REQUIRED ACTION
Your answer should be the entries below, reproduced character for character.

EXTRACTED INFORMATION
□ □ □
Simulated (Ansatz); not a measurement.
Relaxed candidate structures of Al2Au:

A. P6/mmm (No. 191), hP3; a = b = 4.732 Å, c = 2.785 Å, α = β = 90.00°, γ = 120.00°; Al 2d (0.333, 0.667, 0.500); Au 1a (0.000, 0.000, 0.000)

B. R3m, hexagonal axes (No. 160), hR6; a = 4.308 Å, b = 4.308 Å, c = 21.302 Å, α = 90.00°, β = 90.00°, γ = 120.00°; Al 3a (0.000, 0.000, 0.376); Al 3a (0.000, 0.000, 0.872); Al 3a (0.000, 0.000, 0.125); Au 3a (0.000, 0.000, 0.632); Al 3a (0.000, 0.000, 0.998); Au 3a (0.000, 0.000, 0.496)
□ □ □

EXERCISE ANSWER
Simulated (Ansatz); not a measurement.
Relaxed candidate structures of Al2Au:

A. P6/mmm (No. 191), hP3; a = b = 4.732 Å, c = 2.785 Å, α = β = 90.00°, γ = 120.00°; Al 2d (0.333, 0.667, 0.500); Au 1a (0.000, 0.000, 0.000)

B. R3m, hexagonal axes (No. 160), hR6; a = 4.308 Å, b = 4.308 Å, c = 21.302 Å, α = 90.00°, β = 90.00°, γ = 120.00°; Al 3a (0.000, 0.000, 0.376); Al 3a (0.000, 0.000, 0.872); Al 3a (0.000, 0.000, 0.125); Au 3a (0.000, 0.000, 0.632); Al 3a (0.000, 0.000, 0.998); Au 3a (0.000, 0.000, 0.496)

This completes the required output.